»»

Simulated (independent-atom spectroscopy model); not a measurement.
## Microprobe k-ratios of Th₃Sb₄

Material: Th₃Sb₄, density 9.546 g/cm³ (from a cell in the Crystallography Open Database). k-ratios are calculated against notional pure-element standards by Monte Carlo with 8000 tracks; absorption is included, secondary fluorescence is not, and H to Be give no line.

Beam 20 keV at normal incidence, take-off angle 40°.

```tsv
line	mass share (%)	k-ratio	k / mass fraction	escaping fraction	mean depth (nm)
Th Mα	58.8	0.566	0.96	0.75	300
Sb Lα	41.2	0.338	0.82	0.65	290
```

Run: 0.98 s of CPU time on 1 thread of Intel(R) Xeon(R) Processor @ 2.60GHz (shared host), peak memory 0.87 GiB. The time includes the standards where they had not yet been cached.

««

## Work order
An exact copy of the data is needed, running from its first line through the line that holds "## Microprobe k-ratios of Th₃Sb₄", and nothing beyond that.

## Task output
Simulated (independent-atom spectroscopy model); not a measurement.
## Microprobe k-ratios of Th₃Sb₄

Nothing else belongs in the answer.